## Activity
Without changing a single word, restate the entries below.

[Data provided Boundary: Start]

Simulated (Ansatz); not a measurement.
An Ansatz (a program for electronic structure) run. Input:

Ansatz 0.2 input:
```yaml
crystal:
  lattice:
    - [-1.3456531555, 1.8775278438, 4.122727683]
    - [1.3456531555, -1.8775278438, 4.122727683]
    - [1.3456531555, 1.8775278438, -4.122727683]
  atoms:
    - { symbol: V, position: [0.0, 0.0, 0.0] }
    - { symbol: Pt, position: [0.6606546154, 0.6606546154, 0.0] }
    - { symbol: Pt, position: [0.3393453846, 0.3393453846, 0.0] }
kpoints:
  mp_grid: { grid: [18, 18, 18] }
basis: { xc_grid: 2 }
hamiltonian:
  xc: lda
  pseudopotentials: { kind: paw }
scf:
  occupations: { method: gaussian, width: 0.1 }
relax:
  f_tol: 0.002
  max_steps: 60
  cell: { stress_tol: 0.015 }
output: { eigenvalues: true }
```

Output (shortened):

[Data provided Boundary: End]

## Solution
Simulated (Ansatz); not a measurement.
An Ansatz (a program for electronic structure) run. Input:

Ansatz 0.2 input:
```yaml
crystal:
  lattice:
    - [-1.3456531555, 1.8775278438, 4.122727683]
    - [1.3456531555, -1.8775278438, 4.122727683]
    - [1.3456531555, 1.8775278438, -4.122727683]
  atoms:
    - { symbol: V, position: [0.0, 0.0, 0.0] }
    - { symbol: Pt, position: [0.6606546154, 0.6606546154, 0.0] }
    - { symbol: Pt, position: [0.3393453846, 0.3393453846, 0.0] }
kpoints:
  mp_grid: { grid: [18, 18, 18] }
basis: { xc_grid: 2 }
hamiltonian:
  xc: lda
  pseudopotentials: { kind: paw }
scf:
  occupations: { method: gaussian, width: 0.1 }
relax:
  f_tol: 0.002
  max_steps: 60
  cell: { stress_tol: 0.015 }
output: { eigenvalues: true }
```

Output (shortened):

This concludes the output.